> [Activity]
Return only the lines from the top of the material through the line marked by "This session takes", unaltered.

> [Source information]
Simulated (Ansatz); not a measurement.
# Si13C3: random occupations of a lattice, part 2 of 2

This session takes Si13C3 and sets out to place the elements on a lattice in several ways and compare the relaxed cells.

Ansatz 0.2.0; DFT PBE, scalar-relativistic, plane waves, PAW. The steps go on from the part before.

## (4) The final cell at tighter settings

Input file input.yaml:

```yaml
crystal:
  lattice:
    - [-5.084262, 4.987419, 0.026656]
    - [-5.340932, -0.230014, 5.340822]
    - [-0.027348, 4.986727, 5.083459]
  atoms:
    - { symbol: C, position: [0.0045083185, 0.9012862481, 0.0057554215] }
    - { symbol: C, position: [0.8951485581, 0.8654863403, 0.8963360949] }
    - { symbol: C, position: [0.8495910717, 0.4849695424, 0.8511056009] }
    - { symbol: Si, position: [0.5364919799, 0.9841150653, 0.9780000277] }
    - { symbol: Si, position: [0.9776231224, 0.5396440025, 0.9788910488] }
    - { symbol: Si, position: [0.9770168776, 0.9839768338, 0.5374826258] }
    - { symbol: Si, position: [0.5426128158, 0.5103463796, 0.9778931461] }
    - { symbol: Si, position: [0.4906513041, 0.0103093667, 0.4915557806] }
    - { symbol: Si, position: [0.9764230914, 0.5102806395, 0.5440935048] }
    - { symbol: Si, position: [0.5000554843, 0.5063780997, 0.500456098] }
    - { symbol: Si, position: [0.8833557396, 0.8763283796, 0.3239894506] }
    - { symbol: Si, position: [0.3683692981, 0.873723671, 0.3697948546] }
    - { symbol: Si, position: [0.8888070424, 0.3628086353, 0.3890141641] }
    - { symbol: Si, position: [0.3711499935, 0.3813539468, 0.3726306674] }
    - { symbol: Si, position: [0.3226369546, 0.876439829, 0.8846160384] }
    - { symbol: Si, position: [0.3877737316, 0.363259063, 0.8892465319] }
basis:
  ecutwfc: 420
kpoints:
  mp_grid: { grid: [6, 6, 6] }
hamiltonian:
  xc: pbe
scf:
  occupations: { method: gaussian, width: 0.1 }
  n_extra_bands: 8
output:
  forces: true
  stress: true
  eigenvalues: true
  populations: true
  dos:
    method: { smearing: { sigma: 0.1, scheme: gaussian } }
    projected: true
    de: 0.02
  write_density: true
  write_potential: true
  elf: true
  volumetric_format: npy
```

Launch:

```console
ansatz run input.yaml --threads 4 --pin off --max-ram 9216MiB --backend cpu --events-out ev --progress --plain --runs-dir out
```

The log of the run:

> [Answer box]
Simulated (Ansatz); not a measurement.
# Si13C3: random occupations of a lattice, part 2 of 2

This session takes Si13C3 and sets out to place the elements on a lattice in several ways and compare the relaxed cells.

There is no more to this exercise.